▸ **Assigned task**
Working from the entries that follow, retype each one without any alteration.

*** Dataset ***
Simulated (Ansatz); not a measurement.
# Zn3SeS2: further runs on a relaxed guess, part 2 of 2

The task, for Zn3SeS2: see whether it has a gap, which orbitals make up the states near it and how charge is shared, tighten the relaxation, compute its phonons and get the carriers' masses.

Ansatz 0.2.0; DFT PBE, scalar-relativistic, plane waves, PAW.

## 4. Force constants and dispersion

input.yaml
*** End of Dataset ***

▸ **Task solution**
Simulated (Ansatz); not a measurement.
# Zn3SeS2: further runs on a relaxed guess, part 2 of 2

The task, for Zn3SeS2: see whether it has a gap, which orbitals make up the states near it and how charge is shared, tighten the relaxation, compute its phonons and get the carriers' masses.

Ansatz 0.2.0; DFT PBE, scalar-relativistic, plane waves, PAW.

## 4. Force constants and dispersion

input.yaml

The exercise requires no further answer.